Requirement -
In the records below, find the line with "Main program and" and the line with "The cell holds". Print both exactly, along with every line between them, and no other line.

Information shown -
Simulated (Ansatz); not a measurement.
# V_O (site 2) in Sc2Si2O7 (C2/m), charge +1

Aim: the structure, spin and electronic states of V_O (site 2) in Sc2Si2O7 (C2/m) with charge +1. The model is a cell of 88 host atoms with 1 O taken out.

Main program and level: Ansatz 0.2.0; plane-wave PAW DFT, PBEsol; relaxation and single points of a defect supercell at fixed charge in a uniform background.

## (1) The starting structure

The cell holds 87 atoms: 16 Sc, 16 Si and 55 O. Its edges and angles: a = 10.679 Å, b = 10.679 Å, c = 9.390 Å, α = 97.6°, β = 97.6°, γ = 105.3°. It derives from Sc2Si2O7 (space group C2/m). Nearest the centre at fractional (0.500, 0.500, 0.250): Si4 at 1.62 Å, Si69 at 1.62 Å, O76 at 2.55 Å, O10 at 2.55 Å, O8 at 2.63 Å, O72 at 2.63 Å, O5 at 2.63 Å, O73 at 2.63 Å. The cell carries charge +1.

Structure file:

Answer section -
Main program and level: Ansatz 0.2.0; plane-wave PAW DFT, PBEsol; relaxation and single points of a defect supercell at fixed charge in a uniform background.

## (1) The starting structure

The cell holds 87 atoms: 16 Sc, 16 Si and 55 O. Its edges and angles: a = 10.679 Å, b = 10.679 Å, c = 9.390 Å, α = 97.6°, β = 97.6°, γ = 105.3°. It derives from Sc2Si2O7 (space group C2/m). Nearest the centre at fractional (0.500, 0.500, 0.250): Si4 at 1.62 Å, Si69 at 1.62 Å, O76 at 2.55 Å, O10 at 2.55 Å, O8 at 2.63 Å, O72 at 2.63 Å, O5 at 2.63 Å, O73 at 2.63 Å. The cell carries charge +1.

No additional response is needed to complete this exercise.